● ● ● ● ●
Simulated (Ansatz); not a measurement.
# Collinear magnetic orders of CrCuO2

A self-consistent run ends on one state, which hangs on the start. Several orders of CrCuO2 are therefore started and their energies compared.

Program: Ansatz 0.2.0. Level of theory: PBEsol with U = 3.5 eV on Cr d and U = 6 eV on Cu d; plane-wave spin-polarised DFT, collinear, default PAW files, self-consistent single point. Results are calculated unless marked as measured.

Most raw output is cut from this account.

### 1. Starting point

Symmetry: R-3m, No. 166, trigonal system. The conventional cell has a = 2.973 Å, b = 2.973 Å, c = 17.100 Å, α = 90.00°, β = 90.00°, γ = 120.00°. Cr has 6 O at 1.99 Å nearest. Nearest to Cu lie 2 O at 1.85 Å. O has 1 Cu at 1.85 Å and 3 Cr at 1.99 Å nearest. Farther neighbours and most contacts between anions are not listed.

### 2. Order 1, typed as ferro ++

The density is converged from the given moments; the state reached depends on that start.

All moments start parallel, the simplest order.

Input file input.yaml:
● ● ● ● ●

• _WORK REQUEST_
Each record has to be given again exactly as written.

• _TASK SOLUTION_
Simulated (Ansatz); not a measurement.
# Collinear magnetic orders of CrCuO2

A self-consistent run ends on one state, which hangs on the start. Several orders of CrCuO2 are therefore started and their energies compared.

Program: Ansatz 0.2.0. Level of theory: PBEsol with U = 3.5 eV on Cr d and U = 6 eV on Cu d; plane-wave spin-polarised DFT, collinear, default PAW files, self-consistent single point. Results are calculated unless marked as measured.

Most raw output is cut from this account.

### 1. Starting point

Symmetry: R-3m, No. 166, trigonal system. The conventional cell has a = 2.973 Å, b = 2.973 Å, c = 17.100 Å, α = 90.00°, β = 90.00°, γ = 120.00°. Cr has 6 O at 1.99 Å nearest. Nearest to Cu lie 2 O at 1.85 Å. O has 1 Cu at 1.85 Å and 3 Cr at 1.99 Å nearest. Farther neighbours and most contacts between anions are not listed.

### 2. Order 1, typed as ferro ++

The density is converged from the given moments; the state reached depends on that start.

All moments start parallel, the simplest order.

Input file input.yaml:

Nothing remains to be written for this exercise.